=== Section Start ===

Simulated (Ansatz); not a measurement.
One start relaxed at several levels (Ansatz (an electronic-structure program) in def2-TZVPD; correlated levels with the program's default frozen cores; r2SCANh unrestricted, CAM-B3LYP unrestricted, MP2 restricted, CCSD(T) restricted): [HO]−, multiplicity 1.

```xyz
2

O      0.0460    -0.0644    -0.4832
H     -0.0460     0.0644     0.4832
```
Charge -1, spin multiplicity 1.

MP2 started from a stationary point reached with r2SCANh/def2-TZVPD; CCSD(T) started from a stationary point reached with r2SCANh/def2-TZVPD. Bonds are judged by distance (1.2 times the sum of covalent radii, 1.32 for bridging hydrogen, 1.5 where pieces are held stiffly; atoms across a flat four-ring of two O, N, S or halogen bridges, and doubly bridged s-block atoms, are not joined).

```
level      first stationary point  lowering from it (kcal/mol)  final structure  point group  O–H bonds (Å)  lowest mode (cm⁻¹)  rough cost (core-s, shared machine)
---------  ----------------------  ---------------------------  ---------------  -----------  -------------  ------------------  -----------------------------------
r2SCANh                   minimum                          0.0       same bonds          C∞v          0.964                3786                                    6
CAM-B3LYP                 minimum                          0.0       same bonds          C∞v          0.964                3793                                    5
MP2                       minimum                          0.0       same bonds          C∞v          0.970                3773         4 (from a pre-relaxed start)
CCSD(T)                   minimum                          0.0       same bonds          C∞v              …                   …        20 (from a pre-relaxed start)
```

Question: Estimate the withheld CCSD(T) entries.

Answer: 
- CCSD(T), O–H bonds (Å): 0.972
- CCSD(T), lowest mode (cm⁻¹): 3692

=== Section End ===

--- Assignment ---
Of all the entries above, retype exactly the lines from the line with "MP2 started from" to the line with "- CCSD(T), O–H bonds (Å): 0.972", both included, and no others.

--- Exercise answer ---
MP2 started from a stationary point reached with r2SCANh/def2-TZVPD; CCSD(T) started from a stationary point reached with r2SCANh/def2-TZVPD. Bonds are judged by distance (1.2 times the sum of covalent radii, 1.32 for bridging hydrogen, 1.5 where pieces are held stiffly; atoms across a flat four-ring of two O, N, S or halogen bridges, and doubly bridged s-block atoms, are not joined).

```
level      first stationary point  lowering from it (kcal/mol)  final structure  point group  O–H bonds (Å)  lowest mode (cm⁻¹)  rough cost (core-s, shared machine)
---------  ----------------------  ---------------------------  ---------------  -----------  -------------  ------------------  -----------------------------------
r2SCANh                   minimum                          0.0       same bonds          C∞v          0.964                3786                                    6
CAM-B3LYP                 minimum                          0.0       same bonds          C∞v          0.964                3793                                    5
MP2                       minimum                          0.0       same bonds          C∞v          0.970                3773         4 (from a pre-relaxed start)
CCSD(T)                   minimum                          0.0       same bonds          C∞v              …                   …        20 (from a pre-relaxed start)
```

Question: Estimate the withheld CCSD(T) entries.

Answer: 
- CCSD(T), O–H bonds (Å): 0.972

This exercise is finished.